*Work order:* Repeat the lines of the data exactly, from the first one through the one that contains "- Task: single point".

*Data to examine:*
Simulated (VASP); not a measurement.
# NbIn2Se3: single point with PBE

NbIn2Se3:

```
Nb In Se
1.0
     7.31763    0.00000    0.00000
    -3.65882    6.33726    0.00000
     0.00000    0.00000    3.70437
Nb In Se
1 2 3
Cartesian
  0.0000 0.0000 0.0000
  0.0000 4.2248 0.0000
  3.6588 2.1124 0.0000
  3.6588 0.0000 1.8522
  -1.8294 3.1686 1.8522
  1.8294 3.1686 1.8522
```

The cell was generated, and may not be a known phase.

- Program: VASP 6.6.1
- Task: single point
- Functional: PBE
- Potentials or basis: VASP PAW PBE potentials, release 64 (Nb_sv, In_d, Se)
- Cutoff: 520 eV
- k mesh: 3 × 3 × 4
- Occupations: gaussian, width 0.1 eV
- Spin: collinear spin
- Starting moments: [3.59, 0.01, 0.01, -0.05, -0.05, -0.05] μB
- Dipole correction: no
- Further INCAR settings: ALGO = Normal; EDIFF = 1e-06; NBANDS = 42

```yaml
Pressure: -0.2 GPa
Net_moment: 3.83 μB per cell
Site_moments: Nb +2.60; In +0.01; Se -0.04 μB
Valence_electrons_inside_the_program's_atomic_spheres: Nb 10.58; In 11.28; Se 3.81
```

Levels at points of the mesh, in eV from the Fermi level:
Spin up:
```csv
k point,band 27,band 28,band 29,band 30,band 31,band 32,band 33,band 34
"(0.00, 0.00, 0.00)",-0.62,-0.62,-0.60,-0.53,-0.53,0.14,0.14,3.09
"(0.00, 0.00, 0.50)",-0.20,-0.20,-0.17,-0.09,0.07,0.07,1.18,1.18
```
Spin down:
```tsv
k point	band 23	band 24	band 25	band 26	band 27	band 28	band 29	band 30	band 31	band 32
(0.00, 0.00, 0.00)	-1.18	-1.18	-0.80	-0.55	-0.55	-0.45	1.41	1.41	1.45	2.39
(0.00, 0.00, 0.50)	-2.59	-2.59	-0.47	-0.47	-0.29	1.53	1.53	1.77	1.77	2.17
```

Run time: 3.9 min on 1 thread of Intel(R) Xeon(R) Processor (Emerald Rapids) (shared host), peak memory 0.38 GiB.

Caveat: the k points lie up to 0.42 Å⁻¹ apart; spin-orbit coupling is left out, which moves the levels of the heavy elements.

*Problem solution:*
Simulated (VASP); not a measurement.
# NbIn2Se3: single point with PBE

NbIn2Se3:

```
Nb In Se
1.0
     7.31763    0.00000    0.00000
    -3.65882    6.33726    0.00000
     0.00000    0.00000    3.70437
Nb In Se
1 2 3
Cartesian
  0.0000 0.0000 0.0000
  0.0000 4.2248 0.0000
  3.6588 2.1124 0.0000
  3.6588 0.0000 1.8522
  -1.8294 3.1686 1.8522
  1.8294 3.1686 1.8522
```

The cell was generated, and may not be a known phase.

- Program: VASP 6.6.1
- Task: single point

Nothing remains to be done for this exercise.